▸ **Requirement**:
Among the lines below, restate word for word only those from the line with "Do these settings" through the line with "charge | 5 |", with both end lines kept.

▸ **Study material**:
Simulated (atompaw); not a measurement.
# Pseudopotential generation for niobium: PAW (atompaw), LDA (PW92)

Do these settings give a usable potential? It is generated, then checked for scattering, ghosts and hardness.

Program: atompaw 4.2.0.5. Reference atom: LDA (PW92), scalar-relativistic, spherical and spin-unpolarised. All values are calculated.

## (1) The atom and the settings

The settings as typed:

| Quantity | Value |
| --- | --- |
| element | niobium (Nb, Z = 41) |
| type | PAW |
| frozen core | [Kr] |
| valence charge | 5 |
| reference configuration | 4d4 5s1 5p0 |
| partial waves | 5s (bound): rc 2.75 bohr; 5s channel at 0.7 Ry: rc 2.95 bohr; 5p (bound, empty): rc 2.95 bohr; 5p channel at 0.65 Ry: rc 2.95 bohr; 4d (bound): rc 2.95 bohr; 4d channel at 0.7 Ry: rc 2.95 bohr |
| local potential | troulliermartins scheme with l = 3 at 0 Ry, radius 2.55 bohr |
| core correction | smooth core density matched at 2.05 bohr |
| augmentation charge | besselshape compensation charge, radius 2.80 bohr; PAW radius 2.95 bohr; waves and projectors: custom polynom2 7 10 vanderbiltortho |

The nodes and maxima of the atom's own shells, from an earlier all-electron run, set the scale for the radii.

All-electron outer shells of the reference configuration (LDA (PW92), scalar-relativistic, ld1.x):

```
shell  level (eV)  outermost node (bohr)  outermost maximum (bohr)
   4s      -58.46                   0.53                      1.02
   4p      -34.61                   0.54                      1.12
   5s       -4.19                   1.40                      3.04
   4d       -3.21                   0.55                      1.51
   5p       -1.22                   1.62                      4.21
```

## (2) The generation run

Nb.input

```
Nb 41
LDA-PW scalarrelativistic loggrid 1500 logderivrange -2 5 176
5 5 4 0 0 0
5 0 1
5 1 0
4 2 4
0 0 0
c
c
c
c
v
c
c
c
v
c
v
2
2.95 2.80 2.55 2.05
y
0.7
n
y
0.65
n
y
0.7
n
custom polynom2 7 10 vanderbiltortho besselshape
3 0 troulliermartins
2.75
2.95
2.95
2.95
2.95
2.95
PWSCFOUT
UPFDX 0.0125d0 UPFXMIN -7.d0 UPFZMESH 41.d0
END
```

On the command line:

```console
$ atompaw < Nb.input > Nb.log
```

▸ **Written response**:
Do these settings give a usable potential? It is generated, then checked for scattering, ghosts and hardness.

Program: atompaw 4.2.0.5. Reference atom: LDA (PW92), scalar-relativistic, spherical and spin-unpolarised. All values are calculated.

## (1) The atom and the settings

The settings as typed:

| Quantity | Value |
| --- | --- |
| element | niobium (Nb, Z = 41) |
| type | PAW |
| frozen core | [Kr] |
| valence charge | 5 |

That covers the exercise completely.